> _BRIEF_: An exact repetition of the records is required. Leave nothing out.

+===+

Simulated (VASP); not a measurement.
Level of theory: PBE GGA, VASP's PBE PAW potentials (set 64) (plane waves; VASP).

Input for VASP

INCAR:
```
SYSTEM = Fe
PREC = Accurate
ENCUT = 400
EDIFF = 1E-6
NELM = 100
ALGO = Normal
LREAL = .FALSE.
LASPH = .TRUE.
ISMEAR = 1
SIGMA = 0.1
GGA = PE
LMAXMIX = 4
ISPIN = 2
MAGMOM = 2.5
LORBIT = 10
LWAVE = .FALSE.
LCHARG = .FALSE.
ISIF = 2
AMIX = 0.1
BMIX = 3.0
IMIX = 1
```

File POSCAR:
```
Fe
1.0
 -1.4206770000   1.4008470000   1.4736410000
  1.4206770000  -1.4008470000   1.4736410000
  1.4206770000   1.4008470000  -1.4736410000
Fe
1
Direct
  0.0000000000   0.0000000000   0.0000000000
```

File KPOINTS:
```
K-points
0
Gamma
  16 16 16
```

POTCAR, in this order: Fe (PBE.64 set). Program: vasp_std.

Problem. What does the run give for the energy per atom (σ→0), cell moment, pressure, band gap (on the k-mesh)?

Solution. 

+===+

> _ANSWER BOX_:
Simulated (VASP); not a measurement.
Level of theory: PBE GGA, VASP's PBE PAW potentials (set 64) (plane waves; VASP).

Input for VASP

INCAR:
```
SYSTEM = Fe
PREC = Accurate
ENCUT = 400
EDIFF = 1E-6
NELM = 100
ALGO = Normal
LREAL = .FALSE.
LASPH = .TRUE.
ISMEAR = 1
SIGMA = 0.1
GGA = PE
LMAXMIX = 4
ISPIN = 2
MAGMOM = 2.5
LORBIT = 10
LWAVE = .FALSE.
LCHARG = .FALSE.
ISIF = 2
AMIX = 0.1
BMIX = 3.0
IMIX = 1
```

File POSCAR:
```
Fe
1.0
 -1.4206770000   1.4008470000   1.4736410000
  1.4206770000  -1.4008470000   1.4736410000
  1.4206770000   1.4008470000  -1.4736410000
Fe
1
Direct
  0.0000000000   0.0000000000   0.0000000000
```

File KPOINTS:
```
K-points
0
Gamma
  16 16 16
```

POTCAR, in this order: Fe (PBE.64 set). Program: vasp_std.

Problem. What does the run give for the energy per atom (σ→0), cell moment, pressure, band gap (on the k-mesh)?

Solution. 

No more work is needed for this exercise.